*** Opening of DATA FOR ANALYSIS ***

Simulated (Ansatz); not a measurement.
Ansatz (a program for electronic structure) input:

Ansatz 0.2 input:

*** Close of DATA FOR ANALYSIS ***

* EXERCISE
The answer is the data above, retyped exactly in full.

* RESPONSE BOX
Simulated (Ansatz); not a measurement.
Ansatz (a program for electronic structure) input:

Ansatz 0.2 input:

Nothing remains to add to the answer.